- [PROVIDED INFORMATION]:
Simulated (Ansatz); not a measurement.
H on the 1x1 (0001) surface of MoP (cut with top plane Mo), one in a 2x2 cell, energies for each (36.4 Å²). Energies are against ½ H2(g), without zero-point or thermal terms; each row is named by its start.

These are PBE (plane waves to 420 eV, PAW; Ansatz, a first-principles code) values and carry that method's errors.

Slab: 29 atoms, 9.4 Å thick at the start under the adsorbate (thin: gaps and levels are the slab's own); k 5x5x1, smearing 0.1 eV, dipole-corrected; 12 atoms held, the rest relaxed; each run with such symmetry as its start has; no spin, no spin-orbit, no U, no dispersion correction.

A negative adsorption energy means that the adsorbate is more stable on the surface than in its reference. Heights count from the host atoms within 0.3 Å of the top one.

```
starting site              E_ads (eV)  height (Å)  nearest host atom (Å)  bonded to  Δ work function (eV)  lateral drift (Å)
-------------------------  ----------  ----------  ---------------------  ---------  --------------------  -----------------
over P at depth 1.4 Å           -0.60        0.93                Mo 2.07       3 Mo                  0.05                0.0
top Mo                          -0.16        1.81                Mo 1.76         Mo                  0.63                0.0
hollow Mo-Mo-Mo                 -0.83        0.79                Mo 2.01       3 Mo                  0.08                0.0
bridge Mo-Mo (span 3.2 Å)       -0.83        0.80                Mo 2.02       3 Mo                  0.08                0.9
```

- [WORK REQUEST]:
Your task is to transcribe, with no changes, only the lines of the listing above that lie between the line holding "H on the 1x1" and the line holding "These are PBE", inclusive.

- [YOUR RESPONSE]:
H on the 1x1 (0001) surface of MoP (cut with top plane Mo), one in a 2x2 cell, energies for each (36.4 Å²). Energies are against ½ H2(g), without zero-point or thermal terms; each row is named by its start.

These are PBE (plane waves to 420 eV, PAW; Ansatz, a first-principles code) values and carry that method's errors.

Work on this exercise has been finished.